EXTRACTED DATA:
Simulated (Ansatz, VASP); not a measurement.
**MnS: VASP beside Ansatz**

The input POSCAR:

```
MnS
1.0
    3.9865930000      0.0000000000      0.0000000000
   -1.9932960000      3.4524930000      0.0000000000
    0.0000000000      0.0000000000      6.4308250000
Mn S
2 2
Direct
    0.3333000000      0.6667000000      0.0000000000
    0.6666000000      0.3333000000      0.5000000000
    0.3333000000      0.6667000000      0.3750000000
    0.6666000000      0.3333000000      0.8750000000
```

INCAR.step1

REQUIRED ACTION: Complete, exact output of the records is expected.

WRITTEN RESPONSE:
Simulated (Ansatz, VASP); not a measurement.
**MnS: VASP beside Ansatz**

The input POSCAR:

```
MnS
1.0
    3.9865930000      0.0000000000      0.0000000000
   -1.9932960000      3.4524930000      0.0000000000
    0.0000000000      0.0000000000      6.4308250000
Mn S
2 2
Direct
    0.3333000000      0.6667000000      0.0000000000
    0.6666000000      0.3333000000      0.5000000000
    0.3333000000      0.6667000000      0.3750000000
    0.6666000000      0.3333000000      0.8750000000
```

INCAR.step1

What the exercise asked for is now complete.